- **WORK TASK**
Find the line containing "PBE | PBEsol |" in the listing below. Repeat it exactly, along with each following line up to and including the one containing "- band gap, PBEsol: zero".

---+---
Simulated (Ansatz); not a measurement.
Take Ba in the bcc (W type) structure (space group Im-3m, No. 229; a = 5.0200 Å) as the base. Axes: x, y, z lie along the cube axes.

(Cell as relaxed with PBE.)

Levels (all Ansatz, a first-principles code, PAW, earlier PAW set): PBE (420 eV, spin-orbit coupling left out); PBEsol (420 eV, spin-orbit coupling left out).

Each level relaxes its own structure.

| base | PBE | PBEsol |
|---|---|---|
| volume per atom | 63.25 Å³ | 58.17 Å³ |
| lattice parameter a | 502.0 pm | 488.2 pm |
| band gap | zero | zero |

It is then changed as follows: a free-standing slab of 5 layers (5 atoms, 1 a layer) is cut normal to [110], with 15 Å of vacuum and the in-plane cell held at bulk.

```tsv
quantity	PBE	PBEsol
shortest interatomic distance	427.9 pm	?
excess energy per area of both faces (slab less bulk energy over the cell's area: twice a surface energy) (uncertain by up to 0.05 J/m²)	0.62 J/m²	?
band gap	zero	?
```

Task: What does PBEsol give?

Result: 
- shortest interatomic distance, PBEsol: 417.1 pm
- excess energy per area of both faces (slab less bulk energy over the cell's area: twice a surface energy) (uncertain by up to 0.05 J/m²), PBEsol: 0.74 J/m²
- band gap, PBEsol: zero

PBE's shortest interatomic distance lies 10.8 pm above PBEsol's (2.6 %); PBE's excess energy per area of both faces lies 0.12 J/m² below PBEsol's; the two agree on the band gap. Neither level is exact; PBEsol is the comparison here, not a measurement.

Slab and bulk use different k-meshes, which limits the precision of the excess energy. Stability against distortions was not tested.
---+---

- **EXERCISE SOLUTION**
| base | PBE | PBEsol |
|---|---|---|
| volume per atom | 63.25 Å³ | 58.17 Å³ |
| lattice parameter a | 502.0 pm | 488.2 pm |
| band gap | zero | zero |

It is then changed as follows: a free-standing slab of 5 layers (5 atoms, 1 a layer) is cut normal to [110], with 15 Å of vacuum and the in-plane cell held at bulk.

```tsv
quantity	PBE	PBEsol
shortest interatomic distance	427.9 pm	?
excess energy per area of both faces (slab less bulk energy over the cell's area: twice a surface energy) (uncertain by up to 0.05 J/m²)	0.62 J/m²	?
band gap	zero	?
```

Task: What does PBEsol give?

Result: 
- shortest interatomic distance, PBEsol: 417.1 pm
- excess energy per area of both faces (slab less bulk energy over the cell's area: twice a surface energy) (uncertain by up to 0.05 J/m²), PBEsol: 0.74 J/m²
- band gap, PBEsol: zero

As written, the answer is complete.